BRIEF |
Lines outside the range are not wanted. Give again exactly the lines between the line holding "- C–Si (2.00" and the line holding "- C–H (1.12", inclusive, from the listing below.

AVAILABLE DATA |
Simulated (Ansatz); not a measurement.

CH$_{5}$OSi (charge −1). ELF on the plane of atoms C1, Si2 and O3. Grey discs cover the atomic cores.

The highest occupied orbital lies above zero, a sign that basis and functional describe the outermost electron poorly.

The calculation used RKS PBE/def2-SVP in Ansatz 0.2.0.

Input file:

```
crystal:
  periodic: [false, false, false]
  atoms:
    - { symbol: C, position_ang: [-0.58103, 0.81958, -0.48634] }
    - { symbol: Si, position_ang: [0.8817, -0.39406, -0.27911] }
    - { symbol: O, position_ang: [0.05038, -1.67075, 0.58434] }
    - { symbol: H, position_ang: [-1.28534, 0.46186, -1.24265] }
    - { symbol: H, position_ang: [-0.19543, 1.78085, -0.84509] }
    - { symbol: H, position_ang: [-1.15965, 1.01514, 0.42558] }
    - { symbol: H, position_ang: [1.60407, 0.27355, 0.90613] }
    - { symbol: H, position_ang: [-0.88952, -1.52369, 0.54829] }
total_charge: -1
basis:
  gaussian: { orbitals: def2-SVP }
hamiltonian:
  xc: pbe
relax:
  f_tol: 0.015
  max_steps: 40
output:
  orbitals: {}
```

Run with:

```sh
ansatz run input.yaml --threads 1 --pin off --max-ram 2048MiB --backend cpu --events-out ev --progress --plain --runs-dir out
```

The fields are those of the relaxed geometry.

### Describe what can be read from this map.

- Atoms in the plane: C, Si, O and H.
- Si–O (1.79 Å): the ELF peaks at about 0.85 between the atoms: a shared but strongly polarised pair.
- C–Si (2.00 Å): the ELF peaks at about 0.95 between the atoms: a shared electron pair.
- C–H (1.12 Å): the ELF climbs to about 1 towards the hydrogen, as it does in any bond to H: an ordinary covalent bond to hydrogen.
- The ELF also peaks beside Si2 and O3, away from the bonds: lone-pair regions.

PROBLEM SOLUTION |
- C–Si (2.00 Å): the ELF peaks at about 0.95 between the atoms: a shared electron pair.
- C–H (1.12 Å): the ELF climbs to about 1 towards the hydrogen, as it does in any bond to H: an ordinary covalent bond to hydrogen.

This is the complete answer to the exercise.